ASSIGNMENT:
Below are records; please set down exactly the lines from the first through the one containing "Whether these cells".

--- DATA Enclosed Below ---

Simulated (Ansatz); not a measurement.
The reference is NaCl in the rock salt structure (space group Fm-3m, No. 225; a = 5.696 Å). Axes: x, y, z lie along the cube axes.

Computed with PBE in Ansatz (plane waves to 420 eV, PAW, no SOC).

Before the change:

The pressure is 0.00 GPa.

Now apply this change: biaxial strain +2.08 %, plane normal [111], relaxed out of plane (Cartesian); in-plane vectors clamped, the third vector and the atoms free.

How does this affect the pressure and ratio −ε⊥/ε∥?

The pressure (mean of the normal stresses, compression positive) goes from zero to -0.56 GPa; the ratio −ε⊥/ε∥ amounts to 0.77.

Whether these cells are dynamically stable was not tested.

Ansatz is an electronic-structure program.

--- End of Enclosed DATA ---

YOUR SOLUTION:
Simulated (Ansatz); not a measurement.
The reference is NaCl in the rock salt structure (space group Fm-3m, No. 225; a = 5.696 Å). Axes: x, y, z lie along the cube axes.

Computed with PBE in Ansatz (plane waves to 420 eV, PAW, no SOC).

Before the change:

The pressure is 0.00 GPa.

Now apply this change: biaxial strain +2.08 %, plane normal [111], relaxed out of plane (Cartesian); in-plane vectors clamped, the third vector and the atoms free.

How does this affect the pressure and ratio −ε⊥/ε∥?

The pressure (mean of the normal stresses, compression positive) goes from zero to -0.56 GPa; the ratio −ε⊥/ε∥ amounts to 0.77.

Whether these cells are dynamically stable was not tested.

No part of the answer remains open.